● **ACTION ITEM**
Beginning at the top of the listing, repeat each line exactly until the line with "Identify the structure." has been repeated too.

● ● ● ● ● ● ●
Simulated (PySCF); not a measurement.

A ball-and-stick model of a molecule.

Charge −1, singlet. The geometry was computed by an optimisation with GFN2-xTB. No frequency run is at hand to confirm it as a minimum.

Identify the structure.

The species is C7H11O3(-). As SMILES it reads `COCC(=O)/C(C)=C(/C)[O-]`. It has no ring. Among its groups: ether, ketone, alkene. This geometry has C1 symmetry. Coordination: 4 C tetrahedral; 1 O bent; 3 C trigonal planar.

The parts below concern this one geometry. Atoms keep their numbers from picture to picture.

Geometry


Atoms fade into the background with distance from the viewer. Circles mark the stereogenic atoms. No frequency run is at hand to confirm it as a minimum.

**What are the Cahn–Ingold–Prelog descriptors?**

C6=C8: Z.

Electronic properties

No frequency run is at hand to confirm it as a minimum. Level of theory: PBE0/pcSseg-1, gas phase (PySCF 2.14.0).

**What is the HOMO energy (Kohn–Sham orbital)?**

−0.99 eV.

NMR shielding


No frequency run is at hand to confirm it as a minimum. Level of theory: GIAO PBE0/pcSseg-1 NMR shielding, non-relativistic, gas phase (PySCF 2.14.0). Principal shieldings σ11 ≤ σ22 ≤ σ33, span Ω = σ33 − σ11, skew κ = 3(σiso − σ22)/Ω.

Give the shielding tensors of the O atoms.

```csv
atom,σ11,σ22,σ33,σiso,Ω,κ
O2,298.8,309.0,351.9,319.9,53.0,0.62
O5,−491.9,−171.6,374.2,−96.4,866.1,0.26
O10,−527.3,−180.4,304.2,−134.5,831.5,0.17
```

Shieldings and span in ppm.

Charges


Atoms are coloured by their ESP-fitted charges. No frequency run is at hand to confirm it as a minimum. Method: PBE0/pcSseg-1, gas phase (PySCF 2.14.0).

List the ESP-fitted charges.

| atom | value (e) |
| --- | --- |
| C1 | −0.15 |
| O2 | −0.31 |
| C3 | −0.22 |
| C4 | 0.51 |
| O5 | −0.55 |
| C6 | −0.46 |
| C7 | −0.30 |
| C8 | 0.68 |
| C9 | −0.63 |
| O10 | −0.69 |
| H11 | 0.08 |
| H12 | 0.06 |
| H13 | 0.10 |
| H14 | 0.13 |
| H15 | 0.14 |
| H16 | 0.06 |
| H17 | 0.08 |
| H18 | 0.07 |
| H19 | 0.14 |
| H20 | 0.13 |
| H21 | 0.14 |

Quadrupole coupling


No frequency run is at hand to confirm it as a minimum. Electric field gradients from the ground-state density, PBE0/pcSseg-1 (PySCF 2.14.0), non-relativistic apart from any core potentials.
● ● ● ● ● ● ●

● **ANSWER SECTION**
Simulated (PySCF); not a measurement.

A ball-and-stick model of a molecule.

Charge −1, singlet. The geometry was computed by an optimisation with GFN2-xTB. No frequency run is at hand to confirm it as a minimum.

Identify the structure.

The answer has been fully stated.